**Task item:**
Each record beneath this line should be returned exactly as it is.

+++++

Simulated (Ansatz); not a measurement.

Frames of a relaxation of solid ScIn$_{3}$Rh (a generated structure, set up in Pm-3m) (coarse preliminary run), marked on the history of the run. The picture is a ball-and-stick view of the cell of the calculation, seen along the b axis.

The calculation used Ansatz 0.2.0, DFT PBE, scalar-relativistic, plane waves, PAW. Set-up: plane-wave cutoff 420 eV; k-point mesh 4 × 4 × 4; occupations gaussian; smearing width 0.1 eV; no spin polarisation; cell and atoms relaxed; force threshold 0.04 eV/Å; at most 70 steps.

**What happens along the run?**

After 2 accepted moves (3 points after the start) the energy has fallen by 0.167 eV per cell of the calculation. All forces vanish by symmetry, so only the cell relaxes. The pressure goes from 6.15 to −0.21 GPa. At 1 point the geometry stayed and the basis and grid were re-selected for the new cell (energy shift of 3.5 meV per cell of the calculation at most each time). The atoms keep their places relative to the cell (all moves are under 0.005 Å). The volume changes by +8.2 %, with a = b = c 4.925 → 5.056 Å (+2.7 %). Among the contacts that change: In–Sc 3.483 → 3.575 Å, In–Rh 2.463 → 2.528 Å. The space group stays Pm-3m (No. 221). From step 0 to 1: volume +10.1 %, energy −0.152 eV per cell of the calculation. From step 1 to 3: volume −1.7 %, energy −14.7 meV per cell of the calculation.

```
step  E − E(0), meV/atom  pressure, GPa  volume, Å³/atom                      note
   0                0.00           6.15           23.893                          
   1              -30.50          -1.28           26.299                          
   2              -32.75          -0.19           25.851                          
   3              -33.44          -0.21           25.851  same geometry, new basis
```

+++++

**Exercise answer:**
Simulated (Ansatz); not a measurement.

Frames of a relaxation of solid ScIn$_{3}$Rh (a generated structure, set up in Pm-3m) (coarse preliminary run), marked on the history of the run. The picture is a ball-and-stick view of the cell of the calculation, seen along the b axis.

The calculation used Ansatz 0.2.0, DFT PBE, scalar-relativistic, plane waves, PAW. Set-up: plane-wave cutoff 420 eV; k-point mesh 4 × 4 × 4; occupations gaussian; smearing width 0.1 eV; no spin polarisation; cell and atoms relaxed; force threshold 0.04 eV/Å; at most 70 steps.

**What happens along the run?**

After 2 accepted moves (3 points after the start) the energy has fallen by 0.167 eV per cell of the calculation. All forces vanish by symmetry, so only the cell relaxes. The pressure goes from 6.15 to −0.21 GPa. At 1 point the geometry stayed and the basis and grid were re-selected for the new cell (energy shift of 3.5 meV per cell of the calculation at most each time). The atoms keep their places relative to the cell (all moves are under 0.005 Å). The volume changes by +8.2 %, with a = b = c 4.925 → 5.056 Å (+2.7 %). Among the contacts that change: In–Sc 3.483 → 3.575 Å, In–Rh 2.463 → 2.528 Å. The space group stays Pm-3m (No. 221). From step 0 to 1: volume +10.1 %, energy −0.152 eV per cell of the calculation. From step 1 to 3: volume −1.7 %, energy −14.7 meV per cell of the calculation.

```
step  E − E(0), meV/atom  pressure, GPa  volume, Å³/atom                      note
   0                0.00           6.15           23.893                          
   1              -30.50          -1.28           26.299                          
   2              -32.75          -0.19           25.851                          
   3              -33.44          -0.21           25.851  same geometry, new basis
```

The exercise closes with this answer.